◆ Given data:
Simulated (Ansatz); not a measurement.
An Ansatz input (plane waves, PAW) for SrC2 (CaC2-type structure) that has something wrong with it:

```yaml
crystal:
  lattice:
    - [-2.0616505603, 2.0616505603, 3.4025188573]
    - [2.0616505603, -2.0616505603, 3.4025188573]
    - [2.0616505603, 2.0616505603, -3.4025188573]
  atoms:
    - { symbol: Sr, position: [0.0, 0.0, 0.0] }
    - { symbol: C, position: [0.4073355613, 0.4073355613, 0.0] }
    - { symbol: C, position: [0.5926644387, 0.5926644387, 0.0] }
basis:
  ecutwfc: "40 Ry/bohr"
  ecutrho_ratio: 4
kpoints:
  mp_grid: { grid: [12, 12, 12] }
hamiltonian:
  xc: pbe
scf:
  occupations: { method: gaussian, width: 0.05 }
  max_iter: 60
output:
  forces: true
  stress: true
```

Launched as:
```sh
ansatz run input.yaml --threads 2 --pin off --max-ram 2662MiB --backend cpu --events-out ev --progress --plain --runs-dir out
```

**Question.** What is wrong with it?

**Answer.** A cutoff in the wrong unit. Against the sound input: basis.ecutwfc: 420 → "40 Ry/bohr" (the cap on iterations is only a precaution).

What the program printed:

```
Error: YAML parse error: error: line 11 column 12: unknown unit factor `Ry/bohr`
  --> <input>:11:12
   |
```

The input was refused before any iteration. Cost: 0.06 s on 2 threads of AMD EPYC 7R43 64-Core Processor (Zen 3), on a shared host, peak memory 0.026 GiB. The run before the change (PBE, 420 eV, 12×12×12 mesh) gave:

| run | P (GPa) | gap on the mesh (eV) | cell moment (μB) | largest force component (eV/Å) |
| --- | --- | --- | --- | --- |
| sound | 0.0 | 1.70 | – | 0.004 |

◆ Work request: The answer should be the first line of the material and every line after it through the line containing "wrong with it?", exactly as written, and nothing else.

◆ Written solution:
Simulated (Ansatz); not a measurement.
An Ansatz input (plane waves, PAW) for SrC2 (CaC2-type structure) that has something wrong with it:

```yaml
crystal:
  lattice:
    - [-2.0616505603, 2.0616505603, 3.4025188573]
    - [2.0616505603, -2.0616505603, 3.4025188573]
    - [2.0616505603, 2.0616505603, -3.4025188573]
  atoms:
    - { symbol: Sr, position: [0.0, 0.0, 0.0] }
    - { symbol: C, position: [0.4073355613, 0.4073355613, 0.0] }
    - { symbol: C, position: [0.5926644387, 0.5926644387, 0.0] }
basis:
  ecutwfc: "40 Ry/bohr"
  ecutrho_ratio: 4
kpoints:
  mp_grid: { grid: [12, 12, 12] }
hamiltonian:
  xc: pbe
scf:
  occupations: { method: gaussian, width: 0.05 }
  max_iter: 60
output:
  forces: true
  stress: true
```

Launched as:
```sh
ansatz run input.yaml --threads 2 --pin off --max-ram 2662MiB --backend cpu --events-out ev --progress --plain --runs-dir out
```

**Question.** What is wrong with it?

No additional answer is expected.